╔══

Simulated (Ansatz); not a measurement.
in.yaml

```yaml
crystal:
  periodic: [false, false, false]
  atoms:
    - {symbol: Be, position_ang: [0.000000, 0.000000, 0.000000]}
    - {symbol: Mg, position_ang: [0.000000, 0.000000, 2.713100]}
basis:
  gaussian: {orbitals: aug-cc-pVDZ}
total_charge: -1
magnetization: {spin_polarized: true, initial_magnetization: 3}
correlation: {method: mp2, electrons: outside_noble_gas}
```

╚══

[Work instruction]: Write out every record shown above, word for word.

[Task response]:
Simulated (Ansatz); not a measurement.
in.yaml

```yaml
crystal:
  periodic: [false, false, false]
  atoms:
    - {symbol: Be, position_ang: [0.000000, 0.000000, 0.000000]}
    - {symbol: Mg, position_ang: [0.000000, 0.000000, 2.713100]}
basis:
  gaussian: {orbitals: aug-cc-pVDZ}
total_charge: -1
magnetization: {spin_polarized: true, initial_magnetization: 3}
correlation: {method: mp2, electrons: outside_noble_gas}
```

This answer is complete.